ASSIGNED TASK:
Give back, exactly as written, the lines from the beginning of the listing through the one that contains "Valence states are taken as typed.".

MATERIAL SUPPLIED:
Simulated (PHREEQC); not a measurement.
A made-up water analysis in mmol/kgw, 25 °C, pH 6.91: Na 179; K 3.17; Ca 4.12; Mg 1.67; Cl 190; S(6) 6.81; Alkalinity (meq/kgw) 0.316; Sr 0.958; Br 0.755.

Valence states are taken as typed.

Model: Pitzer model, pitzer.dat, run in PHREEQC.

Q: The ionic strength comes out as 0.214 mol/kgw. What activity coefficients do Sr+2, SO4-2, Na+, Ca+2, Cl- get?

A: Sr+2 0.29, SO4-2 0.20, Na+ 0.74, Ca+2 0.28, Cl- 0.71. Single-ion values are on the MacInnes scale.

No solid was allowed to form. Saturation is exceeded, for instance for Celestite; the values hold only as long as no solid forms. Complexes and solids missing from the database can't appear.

EXERCISE ANSWER:
Simulated (PHREEQC); not a measurement.
A made-up water analysis in mmol/kgw, 25 °C, pH 6.91: Na 179; K 3.17; Ca 4.12; Mg 1.67; Cl 190; S(6) 6.81; Alkalinity (meq/kgw) 0.316; Sr 0.958; Br 0.755.

Valence states are taken as typed.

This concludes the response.